#### [Requirement]
The expected response is the entire set of entries, copied exactly.

#### [Dataset entries]
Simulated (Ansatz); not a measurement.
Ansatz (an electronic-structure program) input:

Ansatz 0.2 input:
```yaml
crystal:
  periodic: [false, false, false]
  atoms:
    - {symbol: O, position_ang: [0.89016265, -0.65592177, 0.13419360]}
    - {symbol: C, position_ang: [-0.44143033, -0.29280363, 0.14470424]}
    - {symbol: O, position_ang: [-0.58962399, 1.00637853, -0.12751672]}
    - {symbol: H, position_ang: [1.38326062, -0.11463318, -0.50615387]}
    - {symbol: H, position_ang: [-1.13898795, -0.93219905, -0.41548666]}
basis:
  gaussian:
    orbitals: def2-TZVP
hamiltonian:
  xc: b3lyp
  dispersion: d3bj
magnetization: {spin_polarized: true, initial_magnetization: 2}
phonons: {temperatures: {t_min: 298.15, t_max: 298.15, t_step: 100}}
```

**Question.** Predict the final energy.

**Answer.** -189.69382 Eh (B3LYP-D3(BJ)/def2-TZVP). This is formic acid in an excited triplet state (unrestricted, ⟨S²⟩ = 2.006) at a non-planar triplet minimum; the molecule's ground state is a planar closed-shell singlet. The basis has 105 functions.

#### [Reply]
Simulated (Ansatz); not a measurement.
Ansatz (an electronic-structure program) input:

Ansatz 0.2 input:
```yaml
crystal:
  periodic: [false, false, false]
  atoms:
    - {symbol: O, position_ang: [0.89016265, -0.65592177, 0.13419360]}
    - {symbol: C, position_ang: [-0.44143033, -0.29280363, 0.14470424]}
    - {symbol: O, position_ang: [-0.58962399, 1.00637853, -0.12751672]}
    - {symbol: H, position_ang: [1.38326062, -0.11463318, -0.50615387]}
    - {symbol: H, position_ang: [-1.13898795, -0.93219905, -0.41548666]}
basis:
  gaussian:
    orbitals: def2-TZVP
hamiltonian:
  xc: b3lyp
  dispersion: d3bj
magnetization: {spin_polarized: true, initial_magnetization: 2}
phonons: {temperatures: {t_min: 298.15, t_max: 298.15, t_step: 100}}
```

**Question.** Predict the final energy.

**Answer.** -189.69382 Eh (B3LYP-D3(BJ)/def2-TZVP). This is formic acid in an excited triplet state (unrestricted, ⟨S²⟩ = 2.006) at a non-planar triplet minimum; the molecule's ground state is a planar closed-shell singlet. The basis has 105 functions.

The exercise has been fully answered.